Extracted information:
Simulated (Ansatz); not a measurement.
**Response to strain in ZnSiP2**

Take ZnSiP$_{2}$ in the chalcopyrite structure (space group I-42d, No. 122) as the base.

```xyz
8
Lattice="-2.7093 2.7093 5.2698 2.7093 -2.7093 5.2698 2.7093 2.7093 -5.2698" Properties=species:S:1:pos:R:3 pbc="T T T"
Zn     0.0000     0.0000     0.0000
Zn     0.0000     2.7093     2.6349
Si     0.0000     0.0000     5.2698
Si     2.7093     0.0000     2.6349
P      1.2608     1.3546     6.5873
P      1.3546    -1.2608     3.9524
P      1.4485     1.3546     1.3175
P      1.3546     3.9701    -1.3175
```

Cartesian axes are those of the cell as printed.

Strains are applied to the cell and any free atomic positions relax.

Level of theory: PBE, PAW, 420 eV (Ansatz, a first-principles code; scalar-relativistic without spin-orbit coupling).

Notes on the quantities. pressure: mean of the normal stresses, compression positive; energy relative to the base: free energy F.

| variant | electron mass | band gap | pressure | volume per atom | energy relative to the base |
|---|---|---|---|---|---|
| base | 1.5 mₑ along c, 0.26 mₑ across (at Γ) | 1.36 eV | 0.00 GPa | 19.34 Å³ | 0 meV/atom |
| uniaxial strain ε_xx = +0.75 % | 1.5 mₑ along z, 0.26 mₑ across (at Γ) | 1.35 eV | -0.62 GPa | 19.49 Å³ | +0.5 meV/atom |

Activity:
I need each of the entries above printed again exactly.

Response box:
Simulated (Ansatz); not a measurement.
**Response to strain in ZnSiP2**

Take ZnSiP$_{2}$ in the chalcopyrite structure (space group I-42d, No. 122) as the base.

```xyz
8
Lattice="-2.7093 2.7093 5.2698 2.7093 -2.7093 5.2698 2.7093 2.7093 -5.2698" Properties=species:S:1:pos:R:3 pbc="T T T"
Zn     0.0000     0.0000     0.0000
Zn     0.0000     2.7093     2.6349
Si     0.0000     0.0000     5.2698
Si     2.7093     0.0000     2.6349
P      1.2608     1.3546     6.5873
P      1.3546    -1.2608     3.9524
P      1.4485     1.3546     1.3175
P      1.3546     3.9701    -1.3175
```

Cartesian axes are those of the cell as printed.

Strains are applied to the cell and any free atomic positions relax.

Level of theory: PBE, PAW, 420 eV (Ansatz, a first-principles code; scalar-relativistic without spin-orbit coupling).

Notes on the quantities. pressure: mean of the normal stresses, compression positive; energy relative to the base: free energy F.

| variant | electron mass | band gap | pressure | volume per atom | energy relative to the base |
|---|---|---|---|---|---|
| base | 1.5 mₑ along c, 0.26 mₑ across (at Γ) | 1.36 eV | 0.00 GPa | 19.34 Å³ | 0 meV/atom |
| uniaxial strain ε_xx = +0.75 % | 1.5 mₑ along z, 0.26 mₑ across (at Γ) | 1.35 eV | -0.62 GPa | 19.49 Å³ | +0.5 meV/atom |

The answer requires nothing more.